__Provided material__
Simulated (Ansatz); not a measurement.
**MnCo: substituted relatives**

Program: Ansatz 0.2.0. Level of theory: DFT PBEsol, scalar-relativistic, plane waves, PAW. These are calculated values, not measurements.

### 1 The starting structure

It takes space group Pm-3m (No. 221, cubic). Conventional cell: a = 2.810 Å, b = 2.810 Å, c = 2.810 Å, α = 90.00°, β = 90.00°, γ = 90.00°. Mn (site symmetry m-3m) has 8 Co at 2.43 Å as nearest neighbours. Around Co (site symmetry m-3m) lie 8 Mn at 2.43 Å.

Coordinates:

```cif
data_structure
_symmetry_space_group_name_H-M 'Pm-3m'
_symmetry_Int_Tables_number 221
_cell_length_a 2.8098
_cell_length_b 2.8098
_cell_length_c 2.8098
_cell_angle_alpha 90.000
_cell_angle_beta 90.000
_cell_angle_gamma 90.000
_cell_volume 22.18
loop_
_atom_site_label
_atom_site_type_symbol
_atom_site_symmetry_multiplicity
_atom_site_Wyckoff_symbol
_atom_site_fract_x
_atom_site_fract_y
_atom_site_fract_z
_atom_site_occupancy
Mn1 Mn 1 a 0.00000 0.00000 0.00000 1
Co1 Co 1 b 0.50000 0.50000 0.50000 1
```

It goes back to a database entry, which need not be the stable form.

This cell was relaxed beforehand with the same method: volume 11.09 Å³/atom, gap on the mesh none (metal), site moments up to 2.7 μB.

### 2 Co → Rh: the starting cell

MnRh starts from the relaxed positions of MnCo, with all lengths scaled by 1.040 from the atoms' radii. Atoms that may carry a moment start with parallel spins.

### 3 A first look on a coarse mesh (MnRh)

__Work item__
Start at the first line of the entries and stop at the line that contains "### 2 Co → Rh: the starting cell". Repeat every line in that span exactly, and nothing beyond it.

__Exercise answer__
Simulated (Ansatz); not a measurement.
**MnCo: substituted relatives**

Program: Ansatz 0.2.0. Level of theory: DFT PBEsol, scalar-relativistic, plane waves, PAW. These are calculated values, not measurements.

### 1 The starting structure

It takes space group Pm-3m (No. 221, cubic). Conventional cell: a = 2.810 Å, b = 2.810 Å, c = 2.810 Å, α = 90.00°, β = 90.00°, γ = 90.00°. Mn (site symmetry m-3m) has 8 Co at 2.43 Å as nearest neighbours. Around Co (site symmetry m-3m) lie 8 Mn at 2.43 Å.

Coordinates:

```cif
data_structure
_symmetry_space_group_name_H-M 'Pm-3m'
_symmetry_Int_Tables_number 221
_cell_length_a 2.8098
_cell_length_b 2.8098
_cell_length_c 2.8098
_cell_angle_alpha 90.000
_cell_angle_beta 90.000
_cell_angle_gamma 90.000
_cell_volume 22.18
loop_
_atom_site_label
_atom_site_type_symbol
_atom_site_symmetry_multiplicity
_atom_site_Wyckoff_symbol
_atom_site_fract_x
_atom_site_fract_y
_atom_site_fract_z
_atom_site_occupancy
Mn1 Mn 1 a 0.00000 0.00000 0.00000 1
Co1 Co 1 b 0.50000 0.50000 0.50000 1
```

It goes back to a database entry, which need not be the stable form.

This cell was relaxed beforehand with the same method: volume 11.09 Å³/atom, gap on the mesh none (metal), site moments up to 2.7 μB.

### 2 Co → Rh: the starting cell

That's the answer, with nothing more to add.